::::::::
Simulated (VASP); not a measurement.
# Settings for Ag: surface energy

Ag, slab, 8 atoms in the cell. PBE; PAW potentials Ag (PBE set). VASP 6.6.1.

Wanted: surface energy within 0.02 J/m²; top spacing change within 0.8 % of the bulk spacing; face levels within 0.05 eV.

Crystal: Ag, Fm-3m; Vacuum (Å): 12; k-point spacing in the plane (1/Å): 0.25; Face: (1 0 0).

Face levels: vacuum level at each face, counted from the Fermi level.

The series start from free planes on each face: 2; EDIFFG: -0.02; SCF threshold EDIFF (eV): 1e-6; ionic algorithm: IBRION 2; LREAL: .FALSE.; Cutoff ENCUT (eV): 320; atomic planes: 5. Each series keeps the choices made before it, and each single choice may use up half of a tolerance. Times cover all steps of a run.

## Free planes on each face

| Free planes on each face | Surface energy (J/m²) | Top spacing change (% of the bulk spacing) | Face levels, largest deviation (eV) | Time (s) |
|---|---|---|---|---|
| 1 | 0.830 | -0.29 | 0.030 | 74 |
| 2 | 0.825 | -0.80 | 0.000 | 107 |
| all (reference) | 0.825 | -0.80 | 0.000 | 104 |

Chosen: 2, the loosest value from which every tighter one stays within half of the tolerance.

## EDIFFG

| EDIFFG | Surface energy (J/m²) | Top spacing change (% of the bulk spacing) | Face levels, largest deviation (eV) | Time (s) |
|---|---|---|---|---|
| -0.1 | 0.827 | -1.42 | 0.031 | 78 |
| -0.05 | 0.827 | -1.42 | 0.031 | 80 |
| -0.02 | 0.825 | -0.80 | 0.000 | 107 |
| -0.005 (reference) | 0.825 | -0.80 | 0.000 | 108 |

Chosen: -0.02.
::::::::

▶ _Assigned task_: Exact duplication is required for the lines above, from the line that contains "Wanted: surface energy" to the line that contains "## Free planes on each face", inclusive; omit all others.

▶ _Problem solution_:
Wanted: surface energy within 0.02 J/m²; top spacing change within 0.8 % of the bulk spacing; face levels within 0.05 eV.

Crystal: Ag, Fm-3m; Vacuum (Å): 12; k-point spacing in the plane (1/Å): 0.25; Face: (1 0 0).

Face levels: vacuum level at each face, counted from the Fermi level.

The series start from free planes on each face: 2; EDIFFG: -0.02; SCF threshold EDIFF (eV): 1e-6; ionic algorithm: IBRION 2; LREAL: .FALSE.; Cutoff ENCUT (eV): 320; atomic planes: 5. Each series keeps the choices made before it, and each single choice may use up half of a tolerance. Times cover all steps of a run.

## Free planes on each face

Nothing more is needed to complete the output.